Work item: An exact copy of the listing is what is needed here; write it out in full.

════════════════════

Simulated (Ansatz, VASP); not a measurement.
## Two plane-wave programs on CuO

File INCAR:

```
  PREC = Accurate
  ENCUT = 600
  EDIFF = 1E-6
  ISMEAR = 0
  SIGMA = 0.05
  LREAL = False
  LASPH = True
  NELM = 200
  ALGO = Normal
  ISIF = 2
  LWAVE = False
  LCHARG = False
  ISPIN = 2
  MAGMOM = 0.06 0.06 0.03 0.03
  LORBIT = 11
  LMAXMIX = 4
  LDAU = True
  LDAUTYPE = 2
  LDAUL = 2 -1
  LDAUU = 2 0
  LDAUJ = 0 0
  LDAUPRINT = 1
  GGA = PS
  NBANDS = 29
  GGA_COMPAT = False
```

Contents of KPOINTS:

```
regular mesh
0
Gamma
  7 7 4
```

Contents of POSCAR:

════════════════════

Solution:
Simulated (Ansatz, VASP); not a measurement.
## Two plane-wave programs on CuO

File INCAR:

```
  PREC = Accurate
  ENCUT = 600
  EDIFF = 1E-6
  ISMEAR = 0
  SIGMA = 0.05
  LREAL = False
  LASPH = True
  NELM = 200
  ALGO = Normal
  ISIF = 2
  LWAVE = False
  LCHARG = False
  ISPIN = 2
  MAGMOM = 0.06 0.06 0.03 0.03
  LORBIT = 11
  LMAXMIX = 4
  LDAU = True
  LDAUTYPE = 2
  LDAUL = 2 -1
  LDAUU = 2 0
  LDAUJ = 0 0
  LDAUPRINT = 1
  GGA = PS
  NBANDS = 29
  GGA_COMPAT = False
```

Contents of KPOINTS:

```
regular mesh
0
Gamma
  7 7 4
```

Contents of POSCAR:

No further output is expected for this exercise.